• **Work item**: Each line of the listing below, from the very first to the one that contains "### 4 Spin check on a coarse mesh", is to be retyped exactly as it stands.

• **Dataset excerpts**:
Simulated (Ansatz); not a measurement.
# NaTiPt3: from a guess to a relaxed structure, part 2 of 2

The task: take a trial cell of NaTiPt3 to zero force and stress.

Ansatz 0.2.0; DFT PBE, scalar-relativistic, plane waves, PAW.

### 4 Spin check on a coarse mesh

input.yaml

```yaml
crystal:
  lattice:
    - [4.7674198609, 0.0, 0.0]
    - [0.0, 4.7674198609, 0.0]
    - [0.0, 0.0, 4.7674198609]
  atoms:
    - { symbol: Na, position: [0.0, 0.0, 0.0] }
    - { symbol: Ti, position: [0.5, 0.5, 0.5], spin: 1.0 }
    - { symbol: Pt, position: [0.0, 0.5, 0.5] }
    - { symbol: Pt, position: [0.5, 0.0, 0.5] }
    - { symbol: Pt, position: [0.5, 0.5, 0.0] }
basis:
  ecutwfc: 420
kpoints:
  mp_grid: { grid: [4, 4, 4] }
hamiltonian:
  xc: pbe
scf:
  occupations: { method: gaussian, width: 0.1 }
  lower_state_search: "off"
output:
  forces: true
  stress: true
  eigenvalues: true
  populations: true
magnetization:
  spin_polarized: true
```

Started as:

• **Answer space**:
Simulated (Ansatz); not a measurement.
# NaTiPt3: from a guess to a relaxed structure, part 2 of 2

The task: take a trial cell of NaTiPt3 to zero force and stress.

Ansatz 0.2.0; DFT PBE, scalar-relativistic, plane waves, PAW.

### 4 Spin check on a coarse mesh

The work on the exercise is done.